# Assignment:
Set down, exactly as written, every line from the top of the records below to the line containing "a periodic image.*", both ends included, and no others.

[Source information Boundary: Start]

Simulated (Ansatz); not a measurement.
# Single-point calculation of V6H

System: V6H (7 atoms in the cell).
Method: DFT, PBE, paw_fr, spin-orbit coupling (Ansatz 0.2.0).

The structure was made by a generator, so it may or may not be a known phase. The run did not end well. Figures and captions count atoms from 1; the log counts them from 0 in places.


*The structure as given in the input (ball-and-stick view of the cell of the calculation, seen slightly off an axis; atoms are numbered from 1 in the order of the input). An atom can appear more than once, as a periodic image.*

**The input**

[Source information Boundary: End]

# Exercise output:
Simulated (Ansatz); not a measurement.
# Single-point calculation of V6H

System: V6H (7 atoms in the cell).
Method: DFT, PBE, paw_fr, spin-orbit coupling (Ansatz 0.2.0).

The structure was made by a generator, so it may or may not be a known phase. The run did not end well. Figures and captions count atoms from 1; the log counts them from 0 in places.


*The structure as given in the input (ball-and-stick view of the cell of the calculation, seen slightly off an axis; atoms are numbered from 1 in the order of the input). An atom can appear more than once, as a periodic image.*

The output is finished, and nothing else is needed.